◆ **Recorded information**
★ ★ ★ ★
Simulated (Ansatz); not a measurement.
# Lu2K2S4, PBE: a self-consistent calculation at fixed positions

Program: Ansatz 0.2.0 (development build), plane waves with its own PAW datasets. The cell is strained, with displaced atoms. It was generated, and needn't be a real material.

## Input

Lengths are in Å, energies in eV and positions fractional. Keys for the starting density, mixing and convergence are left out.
★ ★ ★ ★

Restate every line of the listing word for word.

Simulated (Ansatz); not a measurement.
# Lu2K2S4, PBE: a self-consistent calculation at fixed positions

Program: Ansatz 0.2.0 (development build), plane waves with its own PAW datasets. The cell is strained, with displaced atoms. It was generated, and needn't be a real material.

## Input

Lengths are in Å, energies in eV and positions fractional. Keys for the starting density, mixing and convergence are left out.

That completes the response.